- WORK INSTRUCTION: The records below are to be transcribed exactly as they appear.

- MATERIAL SHOWN:
════════════════
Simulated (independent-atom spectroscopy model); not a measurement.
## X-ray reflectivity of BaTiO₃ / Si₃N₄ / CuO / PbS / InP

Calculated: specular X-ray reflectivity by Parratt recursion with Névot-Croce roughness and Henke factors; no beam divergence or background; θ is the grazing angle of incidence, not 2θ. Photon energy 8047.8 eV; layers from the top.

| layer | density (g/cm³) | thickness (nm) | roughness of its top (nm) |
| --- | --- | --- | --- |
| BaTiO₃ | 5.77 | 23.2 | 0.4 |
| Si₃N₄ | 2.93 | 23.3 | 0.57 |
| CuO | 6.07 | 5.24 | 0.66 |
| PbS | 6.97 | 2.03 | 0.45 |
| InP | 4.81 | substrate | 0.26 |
════════════════

- WRITTEN SOLUTION:
Simulated (independent-atom spectroscopy model); not a measurement.
## X-ray reflectivity of BaTiO₃ / Si₃N₄ / CuO / PbS / InP

Calculated: specular X-ray reflectivity by Parratt recursion with Névot-Croce roughness and Henke factors; no beam divergence or background; θ is the grazing angle of incidence, not 2θ. Photon energy 8047.8 eV; layers from the top.

| layer | density (g/cm³) | thickness (nm) | roughness of its top (nm) |
| --- | --- | --- | --- |
| BaTiO₃ | 5.77 | 23.2 | 0.4 |
| Si₃N₄ | 2.93 | 23.3 | 0.57 |
| CuO | 6.07 | 5.24 | 0.66 |
| PbS | 6.97 | 2.03 | 0.45 |
| InP | 4.81 | substrate | 0.26 |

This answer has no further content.